Activity
Give the records again in full, exactly as they appear.

Dataset excerpts
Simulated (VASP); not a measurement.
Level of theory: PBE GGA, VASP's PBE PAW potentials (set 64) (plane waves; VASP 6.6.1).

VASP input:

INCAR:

Reply
Simulated (VASP); not a measurement.
Level of theory: PBE GGA, VASP's PBE PAW potentials (set 64) (plane waves; VASP 6.6.1).

VASP input:

INCAR:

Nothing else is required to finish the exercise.